_ACTION ITEM_: Your response should consist of every record, exactly as given.

EXCERPTED DATA START

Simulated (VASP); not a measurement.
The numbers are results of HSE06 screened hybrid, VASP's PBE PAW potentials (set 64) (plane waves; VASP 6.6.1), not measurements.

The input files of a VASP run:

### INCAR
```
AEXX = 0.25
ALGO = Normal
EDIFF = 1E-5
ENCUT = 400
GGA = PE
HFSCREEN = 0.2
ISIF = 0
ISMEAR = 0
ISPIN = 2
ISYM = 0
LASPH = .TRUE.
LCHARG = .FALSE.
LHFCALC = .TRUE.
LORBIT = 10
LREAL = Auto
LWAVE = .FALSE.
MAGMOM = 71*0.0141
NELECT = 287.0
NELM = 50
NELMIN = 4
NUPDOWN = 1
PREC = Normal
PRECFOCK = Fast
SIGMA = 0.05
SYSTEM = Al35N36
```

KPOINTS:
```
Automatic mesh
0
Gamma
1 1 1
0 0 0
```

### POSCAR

EXCERPTED DATA END

_WRITTEN RESPONSE_:
Simulated (VASP); not a measurement.
The numbers are results of HSE06 screened hybrid, VASP's PBE PAW potentials (set 64) (plane waves; VASP 6.6.1), not measurements.

The input files of a VASP run:

### INCAR
```
AEXX = 0.25
ALGO = Normal
EDIFF = 1E-5
ENCUT = 400
GGA = PE
HFSCREEN = 0.2
ISIF = 0
ISMEAR = 0
ISPIN = 2
ISYM = 0
LASPH = .TRUE.
LCHARG = .FALSE.
LHFCALC = .TRUE.
LORBIT = 10
LREAL = Auto
LWAVE = .FALSE.
MAGMOM = 71*0.0141
NELECT = 287.0
NELM = 50
NELMIN = 4
NUPDOWN = 1
PREC = Normal
PRECFOCK = Fast
SIGMA = 0.05
SYSTEM = Al35N36
```

KPOINTS:
```
Automatic mesh
0
Gamma
1 1 1
0 0 0
```

### POSCAR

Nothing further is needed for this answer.